■ Record set
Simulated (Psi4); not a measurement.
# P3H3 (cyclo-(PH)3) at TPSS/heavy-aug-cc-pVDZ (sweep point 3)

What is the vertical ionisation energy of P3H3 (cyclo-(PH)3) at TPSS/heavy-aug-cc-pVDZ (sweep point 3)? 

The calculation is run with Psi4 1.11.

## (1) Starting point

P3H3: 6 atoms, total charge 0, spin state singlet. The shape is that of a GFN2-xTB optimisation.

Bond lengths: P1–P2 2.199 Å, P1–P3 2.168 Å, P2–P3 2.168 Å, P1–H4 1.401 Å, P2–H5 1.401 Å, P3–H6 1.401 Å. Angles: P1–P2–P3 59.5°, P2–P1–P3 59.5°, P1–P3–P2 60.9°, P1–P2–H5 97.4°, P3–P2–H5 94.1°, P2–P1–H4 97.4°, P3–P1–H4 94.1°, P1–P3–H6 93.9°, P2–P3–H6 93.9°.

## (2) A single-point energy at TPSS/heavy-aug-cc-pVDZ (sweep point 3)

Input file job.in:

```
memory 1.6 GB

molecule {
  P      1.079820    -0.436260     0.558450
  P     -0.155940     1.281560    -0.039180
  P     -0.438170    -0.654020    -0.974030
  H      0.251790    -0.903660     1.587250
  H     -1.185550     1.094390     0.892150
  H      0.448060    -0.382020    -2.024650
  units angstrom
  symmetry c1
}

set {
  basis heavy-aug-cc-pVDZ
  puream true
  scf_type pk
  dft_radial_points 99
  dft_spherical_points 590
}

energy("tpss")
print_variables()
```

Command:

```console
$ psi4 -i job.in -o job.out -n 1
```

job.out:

■ Work instruction
If a line comes after the one with "## (1) Starting point", leave it out; reproduce exactly every line of the material from the first up to and including that one.

■ Exercise answer
Simulated (Psi4); not a measurement.
# P3H3 (cyclo-(PH)3) at TPSS/heavy-aug-cc-pVDZ (sweep point 3)

What is the vertical ionisation energy of P3H3 (cyclo-(PH)3) at TPSS/heavy-aug-cc-pVDZ (sweep point 3)? 

The calculation is run with Psi4 1.11.

## (1) Starting point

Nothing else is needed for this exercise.